Below are records to be repeated in full. Give them exactly.

━━━━━ DATASET

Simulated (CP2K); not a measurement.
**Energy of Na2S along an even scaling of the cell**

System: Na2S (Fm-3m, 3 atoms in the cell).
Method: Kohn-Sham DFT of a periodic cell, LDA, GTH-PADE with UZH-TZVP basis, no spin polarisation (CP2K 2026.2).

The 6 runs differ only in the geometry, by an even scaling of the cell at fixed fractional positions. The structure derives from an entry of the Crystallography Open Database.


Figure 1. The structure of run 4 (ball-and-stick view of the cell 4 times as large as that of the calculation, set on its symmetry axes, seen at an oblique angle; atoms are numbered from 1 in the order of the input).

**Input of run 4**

━━━━━━━━━━

EXERCISE OUTPUT ▸
Simulated (CP2K); not a measurement.
**Energy of Na2S along an even scaling of the cell**

System: Na2S (Fm-3m, 3 atoms in the cell).
Method: Kohn-Sham DFT of a periodic cell, LDA, GTH-PADE with UZH-TZVP basis, no spin polarisation (CP2K 2026.2).

The 6 runs differ only in the geometry, by an even scaling of the cell at fixed fractional positions. The structure derives from an entry of the Crystallography Open Database.


Figure 1. The structure of run 4 (ball-and-stick view of the cell 4 times as large as that of the calculation, set on its symmetry axes, seen at an oblique angle; atoms are numbered from 1 in the order of the input).

**Input of run 4**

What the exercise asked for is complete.